**TASK ITEM:** Your reply should consist of the listing, copied exactly.

**INPUT DATA:**
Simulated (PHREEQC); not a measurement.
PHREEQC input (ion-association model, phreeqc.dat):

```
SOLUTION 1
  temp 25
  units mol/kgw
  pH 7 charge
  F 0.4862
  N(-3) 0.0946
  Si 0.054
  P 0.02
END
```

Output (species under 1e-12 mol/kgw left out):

**EXERCISE ANSWER:**
Simulated (PHREEQC); not a measurement.
PHREEQC input (ion-association model, phreeqc.dat):

```
SOLUTION 1
  temp 25
  units mol/kgw
  pH 7 charge
  F 0.4862
  N(-3) 0.0946
  Si 0.054
  P 0.02
END
```

Output (species under 1e-12 mol/kgw left out):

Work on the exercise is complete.